━━━━━ Source material

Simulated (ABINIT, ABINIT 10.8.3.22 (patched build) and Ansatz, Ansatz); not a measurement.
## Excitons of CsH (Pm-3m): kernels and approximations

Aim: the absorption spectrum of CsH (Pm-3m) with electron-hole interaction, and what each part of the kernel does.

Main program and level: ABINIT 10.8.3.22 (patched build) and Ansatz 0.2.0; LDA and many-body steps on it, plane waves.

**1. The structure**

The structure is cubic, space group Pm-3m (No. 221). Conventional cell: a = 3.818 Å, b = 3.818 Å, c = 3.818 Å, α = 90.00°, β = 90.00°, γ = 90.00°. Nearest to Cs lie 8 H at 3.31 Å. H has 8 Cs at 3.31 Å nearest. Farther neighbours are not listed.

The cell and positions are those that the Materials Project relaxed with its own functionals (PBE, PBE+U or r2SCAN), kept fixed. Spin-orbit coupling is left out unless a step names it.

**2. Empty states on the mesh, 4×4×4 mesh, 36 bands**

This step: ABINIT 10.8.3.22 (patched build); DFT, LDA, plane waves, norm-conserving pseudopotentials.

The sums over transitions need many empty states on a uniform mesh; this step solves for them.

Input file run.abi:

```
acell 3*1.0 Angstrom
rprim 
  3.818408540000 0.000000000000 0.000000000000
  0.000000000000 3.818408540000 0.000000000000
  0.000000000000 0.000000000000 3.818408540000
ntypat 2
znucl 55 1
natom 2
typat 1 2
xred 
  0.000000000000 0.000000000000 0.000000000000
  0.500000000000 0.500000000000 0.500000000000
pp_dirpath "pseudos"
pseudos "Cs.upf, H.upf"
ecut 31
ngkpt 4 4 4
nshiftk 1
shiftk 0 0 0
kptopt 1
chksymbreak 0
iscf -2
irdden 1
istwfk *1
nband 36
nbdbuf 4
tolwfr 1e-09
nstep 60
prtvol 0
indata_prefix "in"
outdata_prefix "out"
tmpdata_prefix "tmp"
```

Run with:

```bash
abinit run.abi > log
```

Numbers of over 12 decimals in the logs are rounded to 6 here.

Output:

━━━━━━━━━━

* [Activity] If a line falls between the first line of the records and the line containing "Numbers of over", inclusive, repeat it exactly; leave out all others.

* [Answer space]
Simulated (ABINIT, ABINIT 10.8.3.22 (patched build) and Ansatz, Ansatz); not a measurement.
## Excitons of CsH (Pm-3m): kernels and approximations

Aim: the absorption spectrum of CsH (Pm-3m) with electron-hole interaction, and what each part of the kernel does.

Main program and level: ABINIT 10.8.3.22 (patched build) and Ansatz 0.2.0; LDA and many-body steps on it, plane waves.

**1. The structure**

The structure is cubic, space group Pm-3m (No. 221). Conventional cell: a = 3.818 Å, b = 3.818 Å, c = 3.818 Å, α = 90.00°, β = 90.00°, γ = 90.00°. Nearest to Cs lie 8 H at 3.31 Å. H has 8 Cs at 3.31 Å nearest. Farther neighbours are not listed.

The cell and positions are those that the Materials Project relaxed with its own functionals (PBE, PBE+U or r2SCAN), kept fixed. Spin-orbit coupling is left out unless a step names it.

**2. Empty states on the mesh, 4×4×4 mesh, 36 bands**

This step: ABINIT 10.8.3.22 (patched build); DFT, LDA, plane waves, norm-conserving pseudopotentials.

The sums over transitions need many empty states on a uniform mesh; this step solves for them.

Input file run.abi:

```
acell 3*1.0 Angstrom
rprim 
  3.818408540000 0.000000000000 0.000000000000
  0.000000000000 3.818408540000 0.000000000000
  0.000000000000 0.000000000000 3.818408540000
ntypat 2
znucl 55 1
natom 2
typat 1 2
xred 
  0.000000000000 0.000000000000 0.000000000000
  0.500000000000 0.500000000000 0.500000000000
pp_dirpath "pseudos"
pseudos "Cs.upf, H.upf"
ecut 31
ngkpt 4 4 4
nshiftk 1
shiftk 0 0 0
kptopt 1
chksymbreak 0
iscf -2
irdden 1
istwfk *1
nband 36
nbdbuf 4
tolwfr 1e-09
nstep 60
prtvol 0
indata_prefix "in"
outdata_prefix "out"
tmpdata_prefix "tmp"
```

Run with:

```bash
abinit run.abi > log
```

Numbers of over 12 decimals in the logs are rounded to 6 here.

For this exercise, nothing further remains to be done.